## Work request
Quote, with no changes, the lines that run from the top of the material to the line with "Predict the outcome.", both included.

(Beginning of Raw data)
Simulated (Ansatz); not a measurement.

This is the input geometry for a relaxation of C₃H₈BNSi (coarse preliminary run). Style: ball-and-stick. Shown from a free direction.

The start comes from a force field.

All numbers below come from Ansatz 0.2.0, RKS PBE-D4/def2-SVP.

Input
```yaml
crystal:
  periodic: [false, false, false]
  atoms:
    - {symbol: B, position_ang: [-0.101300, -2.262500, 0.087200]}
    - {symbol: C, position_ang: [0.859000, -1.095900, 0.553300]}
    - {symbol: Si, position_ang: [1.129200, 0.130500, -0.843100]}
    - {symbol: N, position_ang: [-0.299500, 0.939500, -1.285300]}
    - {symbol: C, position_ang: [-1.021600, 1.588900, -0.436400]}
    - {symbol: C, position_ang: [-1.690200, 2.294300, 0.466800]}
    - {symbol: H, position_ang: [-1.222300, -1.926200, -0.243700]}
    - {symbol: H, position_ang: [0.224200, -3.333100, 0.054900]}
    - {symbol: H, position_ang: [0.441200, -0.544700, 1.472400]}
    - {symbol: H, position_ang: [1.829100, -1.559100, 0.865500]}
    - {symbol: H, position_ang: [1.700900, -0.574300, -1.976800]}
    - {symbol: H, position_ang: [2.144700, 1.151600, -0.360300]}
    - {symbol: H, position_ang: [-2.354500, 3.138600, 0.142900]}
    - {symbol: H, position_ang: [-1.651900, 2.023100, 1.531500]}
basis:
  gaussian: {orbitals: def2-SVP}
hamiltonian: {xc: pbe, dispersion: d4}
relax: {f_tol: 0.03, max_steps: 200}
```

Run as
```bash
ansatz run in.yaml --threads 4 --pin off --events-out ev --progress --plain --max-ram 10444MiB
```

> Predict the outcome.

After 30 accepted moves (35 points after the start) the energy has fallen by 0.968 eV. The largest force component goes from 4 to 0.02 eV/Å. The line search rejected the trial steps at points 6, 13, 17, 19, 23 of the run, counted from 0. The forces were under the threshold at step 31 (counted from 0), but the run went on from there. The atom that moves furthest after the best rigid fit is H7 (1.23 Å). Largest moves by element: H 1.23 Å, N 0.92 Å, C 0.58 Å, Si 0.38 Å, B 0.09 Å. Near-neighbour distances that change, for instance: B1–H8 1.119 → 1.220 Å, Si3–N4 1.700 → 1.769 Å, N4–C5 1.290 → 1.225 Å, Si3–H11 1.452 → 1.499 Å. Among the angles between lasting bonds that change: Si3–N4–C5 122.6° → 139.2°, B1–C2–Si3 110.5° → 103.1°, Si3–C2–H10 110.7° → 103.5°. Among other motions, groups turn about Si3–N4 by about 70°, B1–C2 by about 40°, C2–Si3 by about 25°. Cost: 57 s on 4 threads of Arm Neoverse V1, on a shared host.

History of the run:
(End of Raw data)

## Answer space
Simulated (Ansatz); not a measurement.

This is the input geometry for a relaxation of C₃H₈BNSi (coarse preliminary run). Style: ball-and-stick. Shown from a free direction.

The start comes from a force field.

All numbers below come from Ansatz 0.2.0, RKS PBE-D4/def2-SVP.

Input
```yaml
crystal:
  periodic: [false, false, false]
  atoms:
    - {symbol: B, position_ang: [-0.101300, -2.262500, 0.087200]}
    - {symbol: C, position_ang: [0.859000, -1.095900, 0.553300]}
    - {symbol: Si, position_ang: [1.129200, 0.130500, -0.843100]}
    - {symbol: N, position_ang: [-0.299500, 0.939500, -1.285300]}
    - {symbol: C, position_ang: [-1.021600, 1.588900, -0.436400]}
    - {symbol: C, position_ang: [-1.690200, 2.294300, 0.466800]}
    - {symbol: H, position_ang: [-1.222300, -1.926200, -0.243700]}
    - {symbol: H, position_ang: [0.224200, -3.333100, 0.054900]}
    - {symbol: H, position_ang: [0.441200, -0.544700, 1.472400]}
    - {symbol: H, position_ang: [1.829100, -1.559100, 0.865500]}
    - {symbol: H, position_ang: [1.700900, -0.574300, -1.976800]}
    - {symbol: H, position_ang: [2.144700, 1.151600, -0.360300]}
    - {symbol: H, position_ang: [-2.354500, 3.138600, 0.142900]}
    - {symbol: H, position_ang: [-1.651900, 2.023100, 1.531500]}
basis:
  gaussian: {orbitals: def2-SVP}
hamiltonian: {xc: pbe, dispersion: d4}
relax: {f_tol: 0.03, max_steps: 200}
```

Run as
```bash
ansatz run in.yaml --threads 4 --pin off --events-out ev --progress --plain --max-ram 10444MiB
```

> Predict the outcome.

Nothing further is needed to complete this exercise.